**Recorded data**
####################
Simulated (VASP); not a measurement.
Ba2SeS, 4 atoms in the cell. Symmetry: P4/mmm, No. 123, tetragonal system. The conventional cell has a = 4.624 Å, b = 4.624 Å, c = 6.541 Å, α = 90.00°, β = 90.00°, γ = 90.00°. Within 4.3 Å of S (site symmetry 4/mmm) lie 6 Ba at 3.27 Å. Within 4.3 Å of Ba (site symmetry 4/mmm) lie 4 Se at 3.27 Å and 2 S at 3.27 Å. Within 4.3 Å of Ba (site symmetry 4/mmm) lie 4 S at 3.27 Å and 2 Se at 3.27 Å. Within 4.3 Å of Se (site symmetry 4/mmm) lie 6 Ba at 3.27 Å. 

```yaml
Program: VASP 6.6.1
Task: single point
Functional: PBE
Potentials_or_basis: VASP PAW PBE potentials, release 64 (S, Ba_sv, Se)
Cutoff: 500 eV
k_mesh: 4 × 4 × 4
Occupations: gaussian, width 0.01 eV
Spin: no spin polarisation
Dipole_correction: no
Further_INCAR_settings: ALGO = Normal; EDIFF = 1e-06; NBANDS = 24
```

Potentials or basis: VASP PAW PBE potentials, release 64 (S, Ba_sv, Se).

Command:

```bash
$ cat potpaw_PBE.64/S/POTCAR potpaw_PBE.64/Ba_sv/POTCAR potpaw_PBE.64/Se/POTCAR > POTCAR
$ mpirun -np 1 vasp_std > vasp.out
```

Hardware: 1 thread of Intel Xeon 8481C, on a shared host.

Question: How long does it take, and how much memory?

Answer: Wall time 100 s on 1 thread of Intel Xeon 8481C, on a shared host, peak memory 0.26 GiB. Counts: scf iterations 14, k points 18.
####################

**Work item**
From the very first line of the data through the line with "Question: How long" in it, please reproduce each line exactly and output nothing more.

**Problem solution**
Simulated (VASP); not a measurement.
Ba2SeS, 4 atoms in the cell. Symmetry: P4/mmm, No. 123, tetragonal system. The conventional cell has a = 4.624 Å, b = 4.624 Å, c = 6.541 Å, α = 90.00°, β = 90.00°, γ = 90.00°. Within 4.3 Å of S (site symmetry 4/mmm) lie 6 Ba at 3.27 Å. Within 4.3 Å of Ba (site symmetry 4/mmm) lie 4 Se at 3.27 Å and 2 S at 3.27 Å. Within 4.3 Å of Ba (site symmetry 4/mmm) lie 4 S at 3.27 Å and 2 Se at 3.27 Å. Within 4.3 Å of Se (site symmetry 4/mmm) lie 6 Ba at 3.27 Å. 

```yaml
Program: VASP 6.6.1
Task: single point
Functional: PBE
Potentials_or_basis: VASP PAW PBE potentials, release 64 (S, Ba_sv, Se)
Cutoff: 500 eV
k_mesh: 4 × 4 × 4
Occupations: gaussian, width 0.01 eV
Spin: no spin polarisation
Dipole_correction: no
Further_INCAR_settings: ALGO = Normal; EDIFF = 1e-06; NBANDS = 24
```

Potentials or basis: VASP PAW PBE potentials, release 64 (S, Ba_sv, Se).

Command:

```bash
$ cat potpaw_PBE.64/S/POTCAR potpaw_PBE.64/Ba_sv/POTCAR potpaw_PBE.64/Se/POTCAR > POTCAR
$ mpirun -np 1 vasp_std > vasp.out
```

Hardware: 1 thread of Intel Xeon 8481C, on a shared host.

Question: How long does it take, and how much memory?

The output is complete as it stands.